*Supplied entries:*
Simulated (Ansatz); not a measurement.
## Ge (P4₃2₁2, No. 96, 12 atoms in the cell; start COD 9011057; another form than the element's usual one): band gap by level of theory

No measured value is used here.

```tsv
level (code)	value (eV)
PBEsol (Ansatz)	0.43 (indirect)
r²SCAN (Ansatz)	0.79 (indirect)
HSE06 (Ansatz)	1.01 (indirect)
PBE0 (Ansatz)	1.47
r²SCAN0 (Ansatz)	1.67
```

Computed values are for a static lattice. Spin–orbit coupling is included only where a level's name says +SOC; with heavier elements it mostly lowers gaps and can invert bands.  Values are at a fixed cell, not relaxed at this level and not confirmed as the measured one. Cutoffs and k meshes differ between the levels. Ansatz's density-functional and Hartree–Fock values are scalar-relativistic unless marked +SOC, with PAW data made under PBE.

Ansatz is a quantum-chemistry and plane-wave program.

*Exercise:*
Please, from the entries above, set down exactly the lines from the one containing "## Ge (P4₃2₁2, No." through the one containing "Computed values are", and only those.

*Written solution:*
## Ge (P4₃2₁2, No. 96, 12 atoms in the cell; start COD 9011057; another form than the element's usual one): band gap by level of theory

No measured value is used here.

```tsv
level (code)	value (eV)
PBEsol (Ansatz)	0.43 (indirect)
r²SCAN (Ansatz)	0.79 (indirect)
HSE06 (Ansatz)	1.01 (indirect)
PBE0 (Ansatz)	1.47
r²SCAN0 (Ansatz)	1.67
```

Computed values are for a static lattice. Spin–orbit coupling is included only where a level's name says +SOC; with heavier elements it mostly lowers gaps and can invert bands.  Values are at a fixed cell, not relaxed at this level and not confirmed as the measured one. Cutoffs and k meshes differ between the levels. Ansatz's density-functional and Hartree–Fock values are scalar-relativistic unless marked +SOC, with PAW data made under PBE.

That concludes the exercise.